Study material:
^^^^^^^^^^^^^^^^
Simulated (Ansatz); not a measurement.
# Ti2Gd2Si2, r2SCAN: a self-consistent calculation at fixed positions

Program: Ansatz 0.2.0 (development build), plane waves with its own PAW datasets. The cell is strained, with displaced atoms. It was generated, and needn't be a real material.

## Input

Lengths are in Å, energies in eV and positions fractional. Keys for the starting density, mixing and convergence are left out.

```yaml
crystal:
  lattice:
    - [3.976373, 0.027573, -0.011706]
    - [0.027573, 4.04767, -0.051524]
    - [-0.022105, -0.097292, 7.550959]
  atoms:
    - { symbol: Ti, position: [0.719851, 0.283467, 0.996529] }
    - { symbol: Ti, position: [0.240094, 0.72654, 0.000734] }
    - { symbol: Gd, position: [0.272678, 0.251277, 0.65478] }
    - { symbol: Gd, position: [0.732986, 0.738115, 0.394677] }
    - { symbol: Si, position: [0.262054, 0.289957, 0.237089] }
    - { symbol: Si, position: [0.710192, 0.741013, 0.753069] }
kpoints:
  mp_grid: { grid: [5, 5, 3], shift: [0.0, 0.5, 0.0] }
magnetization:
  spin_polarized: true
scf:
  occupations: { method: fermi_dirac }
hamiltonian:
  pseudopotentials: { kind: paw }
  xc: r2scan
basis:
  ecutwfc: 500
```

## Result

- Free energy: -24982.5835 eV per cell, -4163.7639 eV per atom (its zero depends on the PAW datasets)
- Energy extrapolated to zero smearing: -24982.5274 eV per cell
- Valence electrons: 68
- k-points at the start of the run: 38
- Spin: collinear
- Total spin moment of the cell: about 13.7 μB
^^^^^^^^^^^^^^^^

Task item: Word for word, retype all of the material.

Task result:
Simulated (Ansatz); not a measurement.
# Ti2Gd2Si2, r2SCAN: a self-consistent calculation at fixed positions

Program: Ansatz 0.2.0 (development build), plane waves with its own PAW datasets. The cell is strained, with displaced atoms. It was generated, and needn't be a real material.

## Input

Lengths are in Å, energies in eV and positions fractional. Keys for the starting density, mixing and convergence are left out.

```yaml
crystal:
  lattice:
    - [3.976373, 0.027573, -0.011706]
    - [0.027573, 4.04767, -0.051524]
    - [-0.022105, -0.097292, 7.550959]
  atoms:
    - { symbol: Ti, position: [0.719851, 0.283467, 0.996529] }
    - { symbol: Ti, position: [0.240094, 0.72654, 0.000734] }
    - { symbol: Gd, position: [0.272678, 0.251277, 0.65478] }
    - { symbol: Gd, position: [0.732986, 0.738115, 0.394677] }
    - { symbol: Si, position: [0.262054, 0.289957, 0.237089] }
    - { symbol: Si, position: [0.710192, 0.741013, 0.753069] }
kpoints:
  mp_grid: { grid: [5, 5, 3], shift: [0.0, 0.5, 0.0] }
magnetization:
  spin_polarized: true
scf:
  occupations: { method: fermi_dirac }
hamiltonian:
  pseudopotentials: { kind: paw }
  xc: r2scan
basis:
  ecutwfc: 500
```

## Result

- Free energy: -24982.5835 eV per cell, -4163.7639 eV per atom (its zero depends on the PAW datasets)
- Energy extrapolated to zero smearing: -24982.5274 eV per cell
- Valence electrons: 68
- k-points at the start of the run: 38
- Spin: collinear
- Total spin moment of the cell: about 13.7 μB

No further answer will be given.